## Activity
What the task needs is the data below, written out verbatim.

## Stored data
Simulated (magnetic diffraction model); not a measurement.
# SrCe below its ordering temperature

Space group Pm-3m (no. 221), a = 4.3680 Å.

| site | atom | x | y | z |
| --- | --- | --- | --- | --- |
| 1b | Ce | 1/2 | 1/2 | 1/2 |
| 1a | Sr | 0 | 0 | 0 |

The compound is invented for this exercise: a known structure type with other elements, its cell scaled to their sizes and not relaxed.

## Task answer
Simulated (magnetic diffraction model); not a measurement.
# SrCe below its ordering temperature

Space group Pm-3m (no. 221), a = 4.3680 Å.

| site | atom | x | y | z |
| --- | --- | --- | --- | --- |
| 1b | Ce | 1/2 | 1/2 | 1/2 |
| 1a | Sr | 0 | 0 | 0 |

The compound is invented for this exercise: a known structure type with other elements, its cell scaled to their sizes and not relaxed.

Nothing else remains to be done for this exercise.